> Work request:
Only the first line of the listing and the lines after it, up to and including the one containing "So far: Starting", should be retyped exactly.

> Excerpted records:
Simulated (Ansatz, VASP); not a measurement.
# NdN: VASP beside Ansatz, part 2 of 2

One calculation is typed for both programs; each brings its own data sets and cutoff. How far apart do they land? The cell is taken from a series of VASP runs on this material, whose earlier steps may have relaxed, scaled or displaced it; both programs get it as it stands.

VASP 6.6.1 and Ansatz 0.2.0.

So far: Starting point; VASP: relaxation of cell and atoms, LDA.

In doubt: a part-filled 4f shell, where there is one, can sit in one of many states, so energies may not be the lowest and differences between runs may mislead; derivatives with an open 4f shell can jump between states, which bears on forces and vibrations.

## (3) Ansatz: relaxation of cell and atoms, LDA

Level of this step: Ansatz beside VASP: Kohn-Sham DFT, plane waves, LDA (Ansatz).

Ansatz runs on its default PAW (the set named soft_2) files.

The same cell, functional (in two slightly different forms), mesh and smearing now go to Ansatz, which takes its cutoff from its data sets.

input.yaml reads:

> Written answer:
Simulated (Ansatz, VASP); not a measurement.
# NdN: VASP beside Ansatz, part 2 of 2

One calculation is typed for both programs; each brings its own data sets and cutoff. How far apart do they land? The cell is taken from a series of VASP runs on this material, whose earlier steps may have relaxed, scaled or displaced it; both programs get it as it stands.

VASP 6.6.1 and Ansatz 0.2.0.

So far: Starting point; VASP: relaxation of cell and atoms, LDA.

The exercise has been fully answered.